**Assignment:** In exact form, set down only those lines of the material that run from its first line to the line with "Aim: compare the", inclusive.

=== Begin Enclosure ===

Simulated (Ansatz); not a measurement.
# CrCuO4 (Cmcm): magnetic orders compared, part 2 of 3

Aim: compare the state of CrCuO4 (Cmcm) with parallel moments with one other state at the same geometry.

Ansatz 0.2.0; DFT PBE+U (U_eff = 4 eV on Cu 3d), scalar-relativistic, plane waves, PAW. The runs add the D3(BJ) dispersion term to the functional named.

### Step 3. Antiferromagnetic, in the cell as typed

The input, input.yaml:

=== End Enclosure ===

**Your response:**
Simulated (Ansatz); not a measurement.
# CrCuO4 (Cmcm): magnetic orders compared, part 2 of 3

Aim: compare the state of CrCuO4 (Cmcm) with parallel moments with one other state at the same geometry.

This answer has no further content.